====== Information supplied ======

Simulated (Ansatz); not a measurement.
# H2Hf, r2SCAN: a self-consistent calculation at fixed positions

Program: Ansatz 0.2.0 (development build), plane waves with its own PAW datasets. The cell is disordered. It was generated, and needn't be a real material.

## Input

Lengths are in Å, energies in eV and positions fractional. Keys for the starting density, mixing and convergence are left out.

======

**Assignment**
Output the listing above exactly, keeping each line as it was.

**Written solution**
Simulated (Ansatz); not a measurement.
# H2Hf, r2SCAN: a self-consistent calculation at fixed positions

Program: Ansatz 0.2.0 (development build), plane waves with its own PAW datasets. The cell is disordered. It was generated, and needn't be a real material.

## Input

Lengths are in Å, energies in eV and positions fractional. Keys for the starting density, mixing and convergence are left out.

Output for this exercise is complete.